▼▼▼

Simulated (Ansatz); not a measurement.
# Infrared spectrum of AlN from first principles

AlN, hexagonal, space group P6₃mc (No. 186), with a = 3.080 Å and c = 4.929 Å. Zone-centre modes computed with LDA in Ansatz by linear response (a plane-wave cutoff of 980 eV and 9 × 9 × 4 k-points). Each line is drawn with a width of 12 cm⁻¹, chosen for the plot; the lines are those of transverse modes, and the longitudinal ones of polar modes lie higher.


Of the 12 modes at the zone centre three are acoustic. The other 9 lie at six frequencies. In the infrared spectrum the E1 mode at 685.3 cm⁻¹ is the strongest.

▲▲▲

Each line of the records must be reproduced exactly.

Simulated (Ansatz); not a measurement.
# Infrared spectrum of AlN from first principles

AlN, hexagonal, space group P6₃mc (No. 186), with a = 3.080 Å and c = 4.929 Å. Zone-centre modes computed with LDA in Ansatz by linear response (a plane-wave cutoff of 980 eV and 9 × 9 × 4 k-points). Each line is drawn with a width of 12 cm⁻¹, chosen for the plot; the lines are those of transverse modes, and the longitudinal ones of polar modes lie higher.


Of the 12 modes at the zone centre three are acoustic. The other 9 lie at six frequencies. In the infrared spectrum the E1 mode at 685.3 cm⁻¹ is the strongest.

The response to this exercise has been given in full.